## Available data
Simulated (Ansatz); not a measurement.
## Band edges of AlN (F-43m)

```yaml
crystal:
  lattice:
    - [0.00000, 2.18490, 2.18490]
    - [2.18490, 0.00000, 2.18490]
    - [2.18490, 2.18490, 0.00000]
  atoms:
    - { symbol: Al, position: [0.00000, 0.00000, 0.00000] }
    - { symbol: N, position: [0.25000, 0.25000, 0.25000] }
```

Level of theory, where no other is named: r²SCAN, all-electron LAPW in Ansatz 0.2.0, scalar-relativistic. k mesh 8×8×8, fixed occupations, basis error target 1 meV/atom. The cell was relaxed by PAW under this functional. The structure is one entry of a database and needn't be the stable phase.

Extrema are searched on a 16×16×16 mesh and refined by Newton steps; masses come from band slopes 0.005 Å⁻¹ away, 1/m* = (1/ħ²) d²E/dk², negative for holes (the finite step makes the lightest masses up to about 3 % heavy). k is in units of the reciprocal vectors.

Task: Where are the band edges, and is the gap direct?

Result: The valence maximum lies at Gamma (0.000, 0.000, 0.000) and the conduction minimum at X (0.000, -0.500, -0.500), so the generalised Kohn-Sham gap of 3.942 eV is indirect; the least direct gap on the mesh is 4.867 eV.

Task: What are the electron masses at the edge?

## Required action
Could you repeat all of the material above exactly?

## Written answer
Simulated (Ansatz); not a measurement.
## Band edges of AlN (F-43m)

```yaml
crystal:
  lattice:
    - [0.00000, 2.18490, 2.18490]
    - [2.18490, 0.00000, 2.18490]
    - [2.18490, 2.18490, 0.00000]
  atoms:
    - { symbol: Al, position: [0.00000, 0.00000, 0.00000] }
    - { symbol: N, position: [0.25000, 0.25000, 0.25000] }
```

Level of theory, where no other is named: r²SCAN, all-electron LAPW in Ansatz 0.2.0, scalar-relativistic. k mesh 8×8×8, fixed occupations, basis error target 1 meV/atom. The cell was relaxed by PAW under this functional. The structure is one entry of a database and needn't be the stable phase.

Extrema are searched on a 16×16×16 mesh and refined by Newton steps; masses come from band slopes 0.005 Å⁻¹ away, 1/m* = (1/ħ²) d²E/dk², negative for holes (the finite step makes the lightest masses up to about 3 % heavy). k is in units of the reciprocal vectors.

Task: Where are the band edges, and is the gap direct?

Result: The valence maximum lies at Gamma (0.000, 0.000, 0.000) and the conduction minimum at X (0.000, -0.500, -0.500), so the generalised Kohn-Sham gap of 3.942 eV is indirect; the least direct gap on the mesh is 4.867 eV.

Task: What are the electron masses at the edge?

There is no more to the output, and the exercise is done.